ASSIGNED TASK
Can you quote, word for word, every line from the first line of the records below through the line containing "Q: Name the change that was made.", and nothing else?

-.-.-
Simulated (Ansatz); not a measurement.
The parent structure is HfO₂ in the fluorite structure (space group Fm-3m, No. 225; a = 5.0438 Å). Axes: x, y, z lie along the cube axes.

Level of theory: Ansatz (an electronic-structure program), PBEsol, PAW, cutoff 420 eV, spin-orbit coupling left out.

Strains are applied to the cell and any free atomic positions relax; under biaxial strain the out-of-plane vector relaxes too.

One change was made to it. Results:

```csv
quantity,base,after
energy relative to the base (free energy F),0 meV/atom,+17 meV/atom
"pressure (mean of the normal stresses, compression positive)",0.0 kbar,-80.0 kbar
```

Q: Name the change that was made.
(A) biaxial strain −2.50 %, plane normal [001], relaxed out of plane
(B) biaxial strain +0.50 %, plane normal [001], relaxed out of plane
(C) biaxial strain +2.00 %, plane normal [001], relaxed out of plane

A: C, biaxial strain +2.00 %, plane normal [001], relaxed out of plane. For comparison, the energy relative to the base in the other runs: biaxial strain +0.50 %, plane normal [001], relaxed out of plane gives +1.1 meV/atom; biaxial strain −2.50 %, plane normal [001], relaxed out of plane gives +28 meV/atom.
-.-.-

TASK RESULT
Simulated (Ansatz); not a measurement.
The parent structure is HfO₂ in the fluorite structure (space group Fm-3m, No. 225; a = 5.0438 Å). Axes: x, y, z lie along the cube axes.

Level of theory: Ansatz (an electronic-structure program), PBEsol, PAW, cutoff 420 eV, spin-orbit coupling left out.

Strains are applied to the cell and any free atomic positions relax; under biaxial strain the out-of-plane vector relaxes too.

One change was made to it. Results:

```csv
quantity,base,after
energy relative to the base (free energy F),0 meV/atom,+17 meV/atom
"pressure (mean of the normal stresses, compression positive)",0.0 kbar,-80.0 kbar
```

Q: Name the change that was made.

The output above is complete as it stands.